Work request: Repeat back the entries that follow, keeping every word as it is.

━━━━━━━━━━━━━━━━━━━━
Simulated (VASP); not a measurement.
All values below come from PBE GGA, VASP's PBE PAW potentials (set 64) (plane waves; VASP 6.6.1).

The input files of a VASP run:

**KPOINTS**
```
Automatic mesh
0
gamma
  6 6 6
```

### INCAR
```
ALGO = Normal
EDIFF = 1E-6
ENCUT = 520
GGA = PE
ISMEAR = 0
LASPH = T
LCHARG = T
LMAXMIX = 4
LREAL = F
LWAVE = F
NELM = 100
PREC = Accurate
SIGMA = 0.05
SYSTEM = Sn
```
━━━━━━━━━━━━━━━━━━━━

Task solution:
Simulated (VASP); not a measurement.
All values below come from PBE GGA, VASP's PBE PAW potentials (set 64) (plane waves; VASP 6.6.1).

The input files of a VASP run:

**KPOINTS**
```
Automatic mesh
0
gamma
  6 6 6
```

### INCAR
```
ALGO = Normal
EDIFF = 1E-6
ENCUT = 520
GGA = PE
ISMEAR = 0
LASPH = T
LCHARG = T
LMAXMIX = 4
LREAL = F
LWAVE = F
NELM = 100
PREC = Accurate
SIGMA = 0.05
SYSTEM = Sn
```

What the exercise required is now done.